• _Given entries_
--*--
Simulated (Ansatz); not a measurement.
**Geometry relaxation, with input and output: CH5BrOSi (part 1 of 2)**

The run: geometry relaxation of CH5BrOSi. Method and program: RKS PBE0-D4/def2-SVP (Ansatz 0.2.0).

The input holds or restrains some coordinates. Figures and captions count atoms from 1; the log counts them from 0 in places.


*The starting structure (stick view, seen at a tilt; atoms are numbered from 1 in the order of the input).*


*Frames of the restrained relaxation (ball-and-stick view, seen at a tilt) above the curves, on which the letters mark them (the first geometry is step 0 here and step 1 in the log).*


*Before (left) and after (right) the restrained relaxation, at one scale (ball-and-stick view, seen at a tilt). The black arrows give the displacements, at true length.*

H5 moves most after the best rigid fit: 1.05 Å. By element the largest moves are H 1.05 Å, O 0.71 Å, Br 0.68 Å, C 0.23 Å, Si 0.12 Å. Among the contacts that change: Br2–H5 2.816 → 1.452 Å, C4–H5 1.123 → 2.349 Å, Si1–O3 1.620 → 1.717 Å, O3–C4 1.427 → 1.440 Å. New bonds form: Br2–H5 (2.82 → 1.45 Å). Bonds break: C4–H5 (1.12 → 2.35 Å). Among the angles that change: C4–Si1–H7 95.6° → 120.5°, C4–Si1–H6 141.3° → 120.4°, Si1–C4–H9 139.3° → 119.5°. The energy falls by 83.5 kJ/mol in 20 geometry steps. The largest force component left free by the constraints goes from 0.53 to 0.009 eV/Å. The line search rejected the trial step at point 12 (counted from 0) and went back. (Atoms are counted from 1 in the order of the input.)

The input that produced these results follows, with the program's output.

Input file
--*--

• _Work item_
With the first line of the material as the start and the line containing "of the input).*" as the end, repeat that span exactly and add nothing.

• _Exercise result_
Simulated (Ansatz); not a measurement.
**Geometry relaxation, with input and output: CH5BrOSi (part 1 of 2)**

The run: geometry relaxation of CH5BrOSi. Method and program: RKS PBE0-D4/def2-SVP (Ansatz 0.2.0).

The input holds or restrains some coordinates. Figures and captions count atoms from 1; the log counts them from 0 in places.


*The starting structure (stick view, seen at a tilt; atoms are numbered from 1 in the order of the input).*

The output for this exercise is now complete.